* Input data *
──────

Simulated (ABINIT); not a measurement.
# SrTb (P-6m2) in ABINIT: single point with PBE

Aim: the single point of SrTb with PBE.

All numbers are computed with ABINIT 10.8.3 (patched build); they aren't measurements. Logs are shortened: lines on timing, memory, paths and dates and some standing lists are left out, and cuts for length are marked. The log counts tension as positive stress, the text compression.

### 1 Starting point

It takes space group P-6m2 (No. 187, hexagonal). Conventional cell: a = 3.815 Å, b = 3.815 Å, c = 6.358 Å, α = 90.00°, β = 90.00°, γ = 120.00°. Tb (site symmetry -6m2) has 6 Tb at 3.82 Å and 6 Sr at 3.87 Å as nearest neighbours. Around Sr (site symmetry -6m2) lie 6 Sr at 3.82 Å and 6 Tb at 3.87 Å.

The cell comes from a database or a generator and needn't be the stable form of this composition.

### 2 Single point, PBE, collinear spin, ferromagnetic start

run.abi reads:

──────

* Assigned task *
All entries shown above should be printed again exactly.

* Exercise solution *
Simulated (ABINIT); not a measurement.
# SrTb (P-6m2) in ABINIT: single point with PBE

Aim: the single point of SrTb with PBE.

All numbers are computed with ABINIT 10.8.3 (patched build); they aren't measurements. Logs are shortened: lines on timing, memory, paths and dates and some standing lists are left out, and cuts for length are marked. The log counts tension as positive stress, the text compression.

### 1 Starting point

It takes space group P-6m2 (No. 187, hexagonal). Conventional cell: a = 3.815 Å, b = 3.815 Å, c = 6.358 Å, α = 90.00°, β = 90.00°, γ = 120.00°. Tb (site symmetry -6m2) has 6 Tb at 3.82 Å and 6 Sr at 3.87 Å as nearest neighbours. Around Sr (site symmetry -6m2) lie 6 Sr at 3.82 Å and 6 Tb at 3.87 Å.

The cell comes from a database or a generator and needn't be the stable form of this composition.

### 2 Single point, PBE, collinear spin, ferromagnetic start

run.abi reads:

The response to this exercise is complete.